> Work instruction
Transcribe, word for word and without additions, each line below from the one containing "Means are taken" through the one containing "The gap is 0.07", both ends included.

+---+

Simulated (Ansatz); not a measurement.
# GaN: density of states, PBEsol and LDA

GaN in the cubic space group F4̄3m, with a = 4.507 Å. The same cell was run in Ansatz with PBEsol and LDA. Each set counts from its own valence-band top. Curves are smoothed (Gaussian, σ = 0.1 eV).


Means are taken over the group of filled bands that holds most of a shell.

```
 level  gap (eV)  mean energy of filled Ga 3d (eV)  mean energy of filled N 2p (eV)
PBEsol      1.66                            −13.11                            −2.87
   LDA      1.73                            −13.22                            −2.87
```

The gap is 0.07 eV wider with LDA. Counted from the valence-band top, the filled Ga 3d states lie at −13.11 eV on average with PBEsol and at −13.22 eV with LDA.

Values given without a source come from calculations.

+---+

> Your solution
Means are taken over the group of filled bands that holds most of a shell.

```
 level  gap (eV)  mean energy of filled Ga 3d (eV)  mean energy of filled N 2p (eV)
PBEsol      1.66                            −13.11                            −2.87
   LDA      1.73                            −13.22                            −2.87
```

The gap is 0.07 eV wider with LDA. Counted from the valence-band top, the filled Ga 3d states lie at −13.11 eV on average with PBEsol and at −13.22 eV with LDA.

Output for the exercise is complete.